> **Exercise**:
Set down the listing below verbatim, but only from its first line through the line containing "003 | 0.725 | 1.379 | 8.0 |".

[Start of Attachment]

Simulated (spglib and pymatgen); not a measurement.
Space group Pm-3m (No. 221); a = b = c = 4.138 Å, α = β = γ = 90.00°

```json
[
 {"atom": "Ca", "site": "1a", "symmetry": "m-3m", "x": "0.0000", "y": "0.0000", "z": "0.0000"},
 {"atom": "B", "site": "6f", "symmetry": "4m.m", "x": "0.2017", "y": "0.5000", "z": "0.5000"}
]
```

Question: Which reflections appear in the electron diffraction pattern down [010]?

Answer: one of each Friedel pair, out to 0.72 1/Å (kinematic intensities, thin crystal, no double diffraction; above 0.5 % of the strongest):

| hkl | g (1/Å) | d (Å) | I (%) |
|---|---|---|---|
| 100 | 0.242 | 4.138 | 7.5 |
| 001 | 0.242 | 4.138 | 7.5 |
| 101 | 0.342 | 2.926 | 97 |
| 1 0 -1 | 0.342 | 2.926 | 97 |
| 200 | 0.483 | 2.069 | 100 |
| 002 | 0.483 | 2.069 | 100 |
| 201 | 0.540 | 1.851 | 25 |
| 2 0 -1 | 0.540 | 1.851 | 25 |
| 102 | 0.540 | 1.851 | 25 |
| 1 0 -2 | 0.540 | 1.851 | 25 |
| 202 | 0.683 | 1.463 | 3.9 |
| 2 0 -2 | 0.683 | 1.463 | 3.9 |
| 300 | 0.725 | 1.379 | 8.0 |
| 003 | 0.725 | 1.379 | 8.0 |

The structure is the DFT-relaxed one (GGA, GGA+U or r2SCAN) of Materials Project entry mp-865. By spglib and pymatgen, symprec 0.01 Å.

[End of Attachment]

> **Task response**:
Simulated (spglib and pymatgen); not a measurement.
Space group Pm-3m (No. 221); a = b = c = 4.138 Å, α = β = γ = 90.00°

```json
[
 {"atom": "Ca", "site": "1a", "symmetry": "m-3m", "x": "0.0000", "y": "0.0000", "z": "0.0000"},
 {"atom": "B", "site": "6f", "symmetry": "4m.m", "x": "0.2017", "y": "0.5000", "z": "0.5000"}
]
```

Question: Which reflections appear in the electron diffraction pattern down [010]?

Answer: one of each Friedel pair, out to 0.72 1/Å (kinematic intensities, thin crystal, no double diffraction; above 0.5 % of the strongest):

| hkl | g (1/Å) | d (Å) | I (%) |
|---|---|---|---|
| 100 | 0.242 | 4.138 | 7.5 |
| 001 | 0.242 | 4.138 | 7.5 |
| 101 | 0.342 | 2.926 | 97 |
| 1 0 -1 | 0.342 | 2.926 | 97 |
| 200 | 0.483 | 2.069 | 100 |
| 002 | 0.483 | 2.069 | 100 |
| 201 | 0.540 | 1.851 | 25 |
| 2 0 -1 | 0.540 | 1.851 | 25 |
| 102 | 0.540 | 1.851 | 25 |
| 1 0 -2 | 0.540 | 1.851 | 25 |
| 202 | 0.683 | 1.463 | 3.9 |
| 2 0 -2 | 0.683 | 1.463 | 3.9 |
| 300 | 0.725 | 1.379 | 8.0 |
| 003 | 0.725 | 1.379 | 8.0 |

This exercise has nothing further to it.